Every line of the material that follows must be printed again exactly.

• _DATA FOR REVIEW_:
§ §
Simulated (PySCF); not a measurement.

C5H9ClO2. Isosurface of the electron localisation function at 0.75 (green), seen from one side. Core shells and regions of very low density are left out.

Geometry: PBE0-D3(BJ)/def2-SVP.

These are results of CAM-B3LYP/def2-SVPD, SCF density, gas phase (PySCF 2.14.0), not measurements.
§ §

• _WRITTEN REPLY_:
Simulated (PySCF); not a measurement.

C5H9ClO2. Isosurface of the electron localisation function at 0.75 (green), seen from one side. Core shells and regions of very low density are left out.

Geometry: PBE0-D3(BJ)/def2-SVP.

These are results of CAM-B3LYP/def2-SVPD, SCF density, gas phase (PySCF 2.14.0), not measurements.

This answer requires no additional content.